● ASSIGNMENT: Return the opening lines of the material, word for word. End with the line that contains "Two runs on".

------------
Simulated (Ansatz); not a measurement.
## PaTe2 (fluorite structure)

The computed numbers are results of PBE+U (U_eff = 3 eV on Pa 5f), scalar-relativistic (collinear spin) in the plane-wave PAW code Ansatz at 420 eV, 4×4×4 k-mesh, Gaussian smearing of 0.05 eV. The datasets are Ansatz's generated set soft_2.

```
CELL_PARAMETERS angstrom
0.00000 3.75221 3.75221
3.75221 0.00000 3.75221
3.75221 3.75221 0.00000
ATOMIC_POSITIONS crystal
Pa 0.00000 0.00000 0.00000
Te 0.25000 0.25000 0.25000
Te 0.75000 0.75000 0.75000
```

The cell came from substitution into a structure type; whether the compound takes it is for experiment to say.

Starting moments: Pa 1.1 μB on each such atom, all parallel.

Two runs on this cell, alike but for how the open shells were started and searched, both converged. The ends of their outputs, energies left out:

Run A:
------------

● EXERCISE RESULT:
Simulated (Ansatz); not a measurement.
## PaTe2 (fluorite structure)

The computed numbers are results of PBE+U (U_eff = 3 eV on Pa 5f), scalar-relativistic (collinear spin) in the plane-wave PAW code Ansatz at 420 eV, 4×4×4 k-mesh, Gaussian smearing of 0.05 eV. The datasets are Ansatz's generated set soft_2.

```
CELL_PARAMETERS angstrom
0.00000 3.75221 3.75221
3.75221 0.00000 3.75221
3.75221 3.75221 0.00000
ATOMIC_POSITIONS crystal
Pa 0.00000 0.00000 0.00000
Te 0.25000 0.25000 0.25000
Te 0.75000 0.75000 0.75000
```

The cell came from substitution into a structure type; whether the compound takes it is for experiment to say.

Starting moments: Pa 1.1 μB on each such atom, all parallel.

Two runs on this cell, alike but for how the open shells were started and searched, both converged. The ends of their outputs, energies left out:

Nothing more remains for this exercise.